[Dataset content]

================================

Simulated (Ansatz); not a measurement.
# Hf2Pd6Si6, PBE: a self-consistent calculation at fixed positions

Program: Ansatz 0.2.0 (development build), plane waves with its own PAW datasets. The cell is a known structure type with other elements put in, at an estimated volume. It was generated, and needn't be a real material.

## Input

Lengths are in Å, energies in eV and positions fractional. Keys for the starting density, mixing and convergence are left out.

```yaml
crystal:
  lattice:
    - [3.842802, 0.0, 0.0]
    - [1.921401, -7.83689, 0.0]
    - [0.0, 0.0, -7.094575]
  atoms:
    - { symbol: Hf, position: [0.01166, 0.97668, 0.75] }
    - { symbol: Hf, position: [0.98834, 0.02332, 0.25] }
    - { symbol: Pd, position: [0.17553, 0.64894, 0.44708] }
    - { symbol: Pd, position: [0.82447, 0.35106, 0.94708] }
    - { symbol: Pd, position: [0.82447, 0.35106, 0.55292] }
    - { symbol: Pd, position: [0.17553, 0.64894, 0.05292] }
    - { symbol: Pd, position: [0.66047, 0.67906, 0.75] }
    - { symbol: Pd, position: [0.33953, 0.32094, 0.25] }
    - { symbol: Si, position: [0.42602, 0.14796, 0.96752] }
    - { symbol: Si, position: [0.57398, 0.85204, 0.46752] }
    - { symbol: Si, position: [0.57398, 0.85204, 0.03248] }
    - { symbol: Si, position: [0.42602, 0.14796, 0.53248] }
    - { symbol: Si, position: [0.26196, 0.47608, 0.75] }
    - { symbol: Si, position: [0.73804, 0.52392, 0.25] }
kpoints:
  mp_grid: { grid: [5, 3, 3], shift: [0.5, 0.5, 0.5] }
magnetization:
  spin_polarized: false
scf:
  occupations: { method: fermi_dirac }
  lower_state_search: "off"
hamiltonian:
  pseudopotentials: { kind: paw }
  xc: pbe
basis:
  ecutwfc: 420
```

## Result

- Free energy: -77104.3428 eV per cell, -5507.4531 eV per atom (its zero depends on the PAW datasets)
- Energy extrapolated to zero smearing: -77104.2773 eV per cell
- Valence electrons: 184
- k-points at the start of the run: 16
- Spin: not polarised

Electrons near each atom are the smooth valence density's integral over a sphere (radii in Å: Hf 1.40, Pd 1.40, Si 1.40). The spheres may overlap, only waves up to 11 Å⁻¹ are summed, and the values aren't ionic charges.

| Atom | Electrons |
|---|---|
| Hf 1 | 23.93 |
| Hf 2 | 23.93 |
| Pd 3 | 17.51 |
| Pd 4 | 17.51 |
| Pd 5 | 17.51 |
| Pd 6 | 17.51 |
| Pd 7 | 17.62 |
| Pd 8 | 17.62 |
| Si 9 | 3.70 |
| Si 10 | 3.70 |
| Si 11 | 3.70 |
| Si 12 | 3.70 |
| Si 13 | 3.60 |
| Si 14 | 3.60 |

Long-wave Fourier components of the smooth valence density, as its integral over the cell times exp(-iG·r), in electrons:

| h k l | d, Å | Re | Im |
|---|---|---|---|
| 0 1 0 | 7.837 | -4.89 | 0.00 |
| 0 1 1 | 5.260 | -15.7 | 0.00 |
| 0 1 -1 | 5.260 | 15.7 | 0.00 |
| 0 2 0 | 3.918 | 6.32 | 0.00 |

================================

[Required action]
What you retype should run from the first line of the entries above through the line containing "# Hf2Pd6Si6, PBE: a", exactly and in full.

[Written answer]
Simulated (Ansatz); not a measurement.
# Hf2Pd6Si6, PBE: a self-consistent calculation at fixed positions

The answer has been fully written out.